## [Task item]
What do the lines say from the start of the entries through the one containing "Formation energies of"? Repeat them exactly.

## [Data under study]
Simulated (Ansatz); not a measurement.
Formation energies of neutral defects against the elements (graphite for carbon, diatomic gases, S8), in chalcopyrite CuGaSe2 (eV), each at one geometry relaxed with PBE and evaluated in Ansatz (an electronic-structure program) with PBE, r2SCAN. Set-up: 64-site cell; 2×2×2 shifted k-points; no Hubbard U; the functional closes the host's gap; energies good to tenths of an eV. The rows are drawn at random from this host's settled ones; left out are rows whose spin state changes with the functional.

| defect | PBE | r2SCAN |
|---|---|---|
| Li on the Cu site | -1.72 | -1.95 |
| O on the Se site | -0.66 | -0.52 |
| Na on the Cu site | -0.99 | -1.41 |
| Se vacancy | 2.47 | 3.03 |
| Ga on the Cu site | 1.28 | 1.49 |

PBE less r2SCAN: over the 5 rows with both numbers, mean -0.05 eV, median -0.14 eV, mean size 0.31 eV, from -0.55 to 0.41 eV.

## [Task solution]
Simulated (Ansatz); not a measurement.
Formation energies of neutral defects against the elements (graphite for carbon, diatomic gases, S8), in chalcopyrite CuGaSe2 (eV), each at one geometry relaxed with PBE and evaluated in Ansatz (an electronic-structure program) with PBE, r2SCAN. Set-up: 64-site cell; 2×2×2 shifted k-points; no Hubbard U; the functional closes the host's gap; energies good to tenths of an eV. The rows are drawn at random from this host's settled ones; left out are rows whose spin state changes with the functional.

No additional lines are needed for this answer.